### REQUIREMENT
Copy the entries exactly, leaving out nothing.

=== Begin Enclosure ===

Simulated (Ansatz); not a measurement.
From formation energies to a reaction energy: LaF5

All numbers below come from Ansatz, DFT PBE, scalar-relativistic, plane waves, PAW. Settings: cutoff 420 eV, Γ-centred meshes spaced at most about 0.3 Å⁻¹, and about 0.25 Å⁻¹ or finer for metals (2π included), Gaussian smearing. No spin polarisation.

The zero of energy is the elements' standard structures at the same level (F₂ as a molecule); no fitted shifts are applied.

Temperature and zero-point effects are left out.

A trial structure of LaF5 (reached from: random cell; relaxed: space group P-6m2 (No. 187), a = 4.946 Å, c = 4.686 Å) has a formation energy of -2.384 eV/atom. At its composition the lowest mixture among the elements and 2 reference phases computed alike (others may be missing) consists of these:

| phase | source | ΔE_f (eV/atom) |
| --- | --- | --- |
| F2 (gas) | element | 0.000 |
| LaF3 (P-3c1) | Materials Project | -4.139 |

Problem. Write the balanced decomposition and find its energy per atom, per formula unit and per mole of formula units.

=== End Enclosure ===

### EXERCISE OUTPUT
Simulated (Ansatz); not a measurement.
From formation energies to a reaction energy: LaF5

All numbers below come from Ansatz, DFT PBE, scalar-relativistic, plane waves, PAW. Settings: cutoff 420 eV, Γ-centred meshes spaced at most about 0.3 Å⁻¹, and about 0.25 Å⁻¹ or finer for metals (2π included), Gaussian smearing. No spin polarisation.

The zero of energy is the elements' standard structures at the same level (F₂ as a molecule); no fitted shifts are applied.

Temperature and zero-point effects are left out.

A trial structure of LaF5 (reached from: random cell; relaxed: space group P-6m2 (No. 187), a = 4.946 Å, c = 4.686 Å) has a formation energy of -2.384 eV/atom. At its composition the lowest mixture among the elements and 2 reference phases computed alike (others may be missing) consists of these:

| phase | source | ΔE_f (eV/atom) |
| --- | --- | --- |
| F2 (gas) | element | 0.000 |
| LaF3 (P-3c1) | Materials Project | -4.139 |

Problem. Write the balanced decomposition and find its energy per atom, per formula unit and per mole of formula units.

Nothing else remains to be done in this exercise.